# WORK REQUEST
Copy the listing exactly. Omit nothing.

# ENTRIES SHOWN
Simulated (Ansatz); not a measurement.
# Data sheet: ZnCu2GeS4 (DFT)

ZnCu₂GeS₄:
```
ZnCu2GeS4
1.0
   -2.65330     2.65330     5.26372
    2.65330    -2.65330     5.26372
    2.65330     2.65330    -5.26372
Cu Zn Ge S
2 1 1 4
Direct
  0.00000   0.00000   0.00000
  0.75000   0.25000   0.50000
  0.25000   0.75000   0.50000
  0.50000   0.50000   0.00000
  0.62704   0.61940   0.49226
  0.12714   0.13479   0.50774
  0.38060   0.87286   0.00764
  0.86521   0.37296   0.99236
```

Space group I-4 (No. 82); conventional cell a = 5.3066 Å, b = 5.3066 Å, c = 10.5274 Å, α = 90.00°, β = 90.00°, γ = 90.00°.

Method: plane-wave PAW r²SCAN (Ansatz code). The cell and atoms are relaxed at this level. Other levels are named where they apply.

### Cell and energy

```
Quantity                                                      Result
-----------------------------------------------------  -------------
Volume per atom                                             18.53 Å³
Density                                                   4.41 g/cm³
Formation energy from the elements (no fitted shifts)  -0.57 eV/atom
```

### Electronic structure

# ANSWER SECTION
Simulated (Ansatz); not a measurement.
# Data sheet: ZnCu2GeS4 (DFT)

ZnCu₂GeS₄:
```
ZnCu2GeS4
1.0
   -2.65330     2.65330     5.26372
    2.65330    -2.65330     5.26372
    2.65330     2.65330    -5.26372
Cu Zn Ge S
2 1 1 4
Direct
  0.00000   0.00000   0.00000
  0.75000   0.25000   0.50000
  0.25000   0.75000   0.50000
  0.50000   0.50000   0.00000
  0.62704   0.61940   0.49226
  0.12714   0.13479   0.50774
  0.38060   0.87286   0.00764
  0.86521   0.37296   0.99236
```

Space group I-4 (No. 82); conventional cell a = 5.3066 Å, b = 5.3066 Å, c = 10.5274 Å, α = 90.00°, β = 90.00°, γ = 90.00°.

Method: plane-wave PAW r²SCAN (Ansatz code). The cell and atoms are relaxed at this level. Other levels are named where they apply.

### Cell and energy

```
Quantity                                                      Result
-----------------------------------------------------  -------------
Volume per atom                                             18.53 Å³
Density                                                   4.41 g/cm³
Formation energy from the elements (no fitted shifts)  -0.57 eV/atom
```

### Electronic structure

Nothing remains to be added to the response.